Even if the data beneath seems repetitive, write it all out again exactly.

> _Data extracts_
BEGIN

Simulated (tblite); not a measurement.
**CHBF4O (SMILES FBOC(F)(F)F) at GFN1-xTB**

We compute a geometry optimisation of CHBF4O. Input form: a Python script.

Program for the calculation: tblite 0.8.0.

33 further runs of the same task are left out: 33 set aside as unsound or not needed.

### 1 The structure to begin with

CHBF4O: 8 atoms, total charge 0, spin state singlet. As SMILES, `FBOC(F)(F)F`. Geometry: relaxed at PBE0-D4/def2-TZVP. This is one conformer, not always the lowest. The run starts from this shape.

END

> _Exercise answer_
Simulated (tblite); not a measurement.
**CHBF4O (SMILES FBOC(F)(F)F) at GFN1-xTB**

We compute a geometry optimisation of CHBF4O. Input form: a Python script.

Program for the calculation: tblite 0.8.0.

33 further runs of the same task are left out: 33 set aside as unsound or not needed.

### 1 The structure to begin with

CHBF4O: 8 atoms, total charge 0, spin state singlet. As SMILES, `FBOC(F)(F)F`. Geometry: relaxed at PBE0-D4/def2-TZVP. This is one conformer, not always the lowest. The run starts from this shape.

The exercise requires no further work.